[EXTRACTED ENTRIES]
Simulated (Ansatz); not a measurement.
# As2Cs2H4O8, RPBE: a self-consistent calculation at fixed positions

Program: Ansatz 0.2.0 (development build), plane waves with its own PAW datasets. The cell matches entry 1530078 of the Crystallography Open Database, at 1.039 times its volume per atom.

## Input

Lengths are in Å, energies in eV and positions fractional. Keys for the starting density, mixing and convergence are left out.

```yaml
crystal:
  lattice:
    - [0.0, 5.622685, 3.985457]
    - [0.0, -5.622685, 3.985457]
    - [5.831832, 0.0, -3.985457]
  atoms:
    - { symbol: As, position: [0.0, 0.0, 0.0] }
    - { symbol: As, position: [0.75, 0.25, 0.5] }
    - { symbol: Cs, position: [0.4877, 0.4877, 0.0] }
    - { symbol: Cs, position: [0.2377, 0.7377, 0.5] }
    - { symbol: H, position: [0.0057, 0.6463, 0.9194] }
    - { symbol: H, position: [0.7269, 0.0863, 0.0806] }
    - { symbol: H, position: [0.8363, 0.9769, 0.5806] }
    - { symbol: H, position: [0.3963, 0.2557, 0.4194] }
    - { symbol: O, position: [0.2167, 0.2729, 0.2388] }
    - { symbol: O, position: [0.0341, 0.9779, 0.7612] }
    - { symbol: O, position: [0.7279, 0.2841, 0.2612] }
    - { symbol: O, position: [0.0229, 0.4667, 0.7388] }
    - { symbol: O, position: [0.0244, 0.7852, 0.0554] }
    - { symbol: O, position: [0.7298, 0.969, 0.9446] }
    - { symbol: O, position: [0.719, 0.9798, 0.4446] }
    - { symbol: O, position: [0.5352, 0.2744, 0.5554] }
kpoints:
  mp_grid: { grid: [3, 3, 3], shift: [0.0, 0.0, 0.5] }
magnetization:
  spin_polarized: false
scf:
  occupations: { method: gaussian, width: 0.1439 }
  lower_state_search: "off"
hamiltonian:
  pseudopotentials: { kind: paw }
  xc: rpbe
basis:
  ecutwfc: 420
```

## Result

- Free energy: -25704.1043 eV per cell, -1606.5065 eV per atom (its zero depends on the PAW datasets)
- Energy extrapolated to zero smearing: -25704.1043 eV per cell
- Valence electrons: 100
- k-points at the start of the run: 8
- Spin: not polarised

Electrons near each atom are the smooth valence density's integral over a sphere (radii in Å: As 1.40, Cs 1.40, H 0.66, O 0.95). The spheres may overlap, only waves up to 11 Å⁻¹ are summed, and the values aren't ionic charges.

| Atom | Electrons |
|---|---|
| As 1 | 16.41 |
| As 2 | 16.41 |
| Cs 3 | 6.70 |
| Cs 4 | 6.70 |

[EXERCISE] Everything above from the line with "- Valence electrons: 100" to the line with "Cs 3 | 6.70 |", both included, must be repeated exactly, and nothing outside that range.

[SOLUTION]
- Valence electrons: 100
- k-points at the start of the run: 8
- Spin: not polarised

Electrons near each atom are the smooth valence density's integral over a sphere (radii in Å: As 1.40, Cs 1.40, H 0.66, O 0.95). The spheres may overlap, only waves up to 11 Å⁻¹ are summed, and the values aren't ionic charges.

| Atom | Electrons |
|---|---|
| As 1 | 16.41 |
| As 2 | 16.41 |
| Cs 3 | 6.70 |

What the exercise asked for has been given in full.